= Work task =
Please restate each entry that follows word for word.

Content starts
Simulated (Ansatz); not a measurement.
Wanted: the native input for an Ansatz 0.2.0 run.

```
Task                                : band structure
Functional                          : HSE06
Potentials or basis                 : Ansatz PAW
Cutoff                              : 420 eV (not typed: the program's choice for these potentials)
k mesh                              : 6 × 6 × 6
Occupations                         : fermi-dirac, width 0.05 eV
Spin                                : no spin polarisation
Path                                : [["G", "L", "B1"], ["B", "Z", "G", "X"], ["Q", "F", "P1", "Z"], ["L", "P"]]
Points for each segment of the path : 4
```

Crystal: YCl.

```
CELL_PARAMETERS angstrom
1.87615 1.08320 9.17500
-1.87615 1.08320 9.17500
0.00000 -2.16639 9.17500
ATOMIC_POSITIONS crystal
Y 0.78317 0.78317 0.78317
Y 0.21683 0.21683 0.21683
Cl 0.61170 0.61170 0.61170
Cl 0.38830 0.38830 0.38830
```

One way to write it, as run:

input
Content ends

= Written reply =
Simulated (Ansatz); not a measurement.
Wanted: the native input for an Ansatz 0.2.0 run.

```
Task                                : band structure
Functional                          : HSE06
Potentials or basis                 : Ansatz PAW
Cutoff                              : 420 eV (not typed: the program's choice for these potentials)
k mesh                              : 6 × 6 × 6
Occupations                         : fermi-dirac, width 0.05 eV
Spin                                : no spin polarisation
Path                                : [["G", "L", "B1"], ["B", "Z", "G", "X"], ["Q", "F", "P1", "Z"], ["L", "P"]]
Points for each segment of the path : 4
```

Crystal: YCl.

```
CELL_PARAMETERS angstrom
1.87615 1.08320 9.17500
-1.87615 1.08320 9.17500
0.00000 -2.16639 9.17500
ATOMIC_POSITIONS crystal
Y 0.78317 0.78317 0.78317
Y 0.21683 0.21683 0.21683
Cl 0.61170 0.61170 0.61170
Cl 0.38830 0.38830 0.38830
```

One way to write it, as run:

input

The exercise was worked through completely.